**Work item**. Output the full listing below exactly.

**Source information**.
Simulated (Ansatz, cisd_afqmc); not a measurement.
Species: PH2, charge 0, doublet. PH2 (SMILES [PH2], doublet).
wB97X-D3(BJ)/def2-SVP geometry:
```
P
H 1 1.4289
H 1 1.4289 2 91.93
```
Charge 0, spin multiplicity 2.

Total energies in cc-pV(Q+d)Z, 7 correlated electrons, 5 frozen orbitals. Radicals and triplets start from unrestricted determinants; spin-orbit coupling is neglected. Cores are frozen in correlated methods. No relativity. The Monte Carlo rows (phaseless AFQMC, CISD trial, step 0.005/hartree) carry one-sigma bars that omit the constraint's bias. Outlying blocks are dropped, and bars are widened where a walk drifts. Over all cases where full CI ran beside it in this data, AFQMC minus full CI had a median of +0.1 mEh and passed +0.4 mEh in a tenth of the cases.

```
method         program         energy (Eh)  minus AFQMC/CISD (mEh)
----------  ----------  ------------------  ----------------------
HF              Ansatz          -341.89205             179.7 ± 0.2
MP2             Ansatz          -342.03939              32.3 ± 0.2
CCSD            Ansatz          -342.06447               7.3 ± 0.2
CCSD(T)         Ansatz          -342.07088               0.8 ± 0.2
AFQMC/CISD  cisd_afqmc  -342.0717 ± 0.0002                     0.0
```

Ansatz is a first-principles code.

**Written answer**.
Simulated (Ansatz, cisd_afqmc); not a measurement.
Species: PH2, charge 0, doublet. PH2 (SMILES [PH2], doublet).
wB97X-D3(BJ)/def2-SVP geometry:
```
P
H 1 1.4289
H 1 1.4289 2 91.93
```
Charge 0, spin multiplicity 2.

Total energies in cc-pV(Q+d)Z, 7 correlated electrons, 5 frozen orbitals. Radicals and triplets start from unrestricted determinants; spin-orbit coupling is neglected. Cores are frozen in correlated methods. No relativity. The Monte Carlo rows (phaseless AFQMC, CISD trial, step 0.005/hartree) carry one-sigma bars that omit the constraint's bias. Outlying blocks are dropped, and bars are widened where a walk drifts. Over all cases where full CI ran beside it in this data, AFQMC minus full CI had a median of +0.1 mEh and passed +0.4 mEh in a tenth of the cases.

```
method         program         energy (Eh)  minus AFQMC/CISD (mEh)
----------  ----------  ------------------  ----------------------
HF              Ansatz          -341.89205             179.7 ± 0.2
MP2             Ansatz          -342.03939              32.3 ± 0.2
CCSD            Ansatz          -342.06447               7.3 ± 0.2
CCSD(T)         Ansatz          -342.07088               0.8 ± 0.2
AFQMC/CISD  cisd_afqmc  -342.0717 ± 0.0002                     0.0
```

Ansatz is a first-principles code.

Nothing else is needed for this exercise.